REQUIREMENT: Given the material below, output exactly the lines from the line with "The structure derives" to the line with "The input geometry", both ends included, and no other lines.

RECORDED DATA:
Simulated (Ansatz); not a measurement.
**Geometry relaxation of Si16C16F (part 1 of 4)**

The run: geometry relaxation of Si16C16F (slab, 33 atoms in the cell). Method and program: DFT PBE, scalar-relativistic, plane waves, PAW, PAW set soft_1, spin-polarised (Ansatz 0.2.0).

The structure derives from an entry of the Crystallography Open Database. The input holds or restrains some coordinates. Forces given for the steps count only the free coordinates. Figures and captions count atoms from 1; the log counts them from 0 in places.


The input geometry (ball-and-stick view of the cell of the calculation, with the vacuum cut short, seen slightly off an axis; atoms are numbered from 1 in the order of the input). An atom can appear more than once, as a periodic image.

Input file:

REPLY:
The structure derives from an entry of the Crystallography Open Database. The input holds or restrains some coordinates. Forces given for the steps count only the free coordinates. Figures and captions count atoms from 1; the log counts them from 0 in places.


The input geometry (ball-and-stick view of the cell of the calculation, with the vacuum cut short, seen slightly off an axis; atoms are numbered from 1 in the order of the input). An atom can appear more than once, as a periodic image.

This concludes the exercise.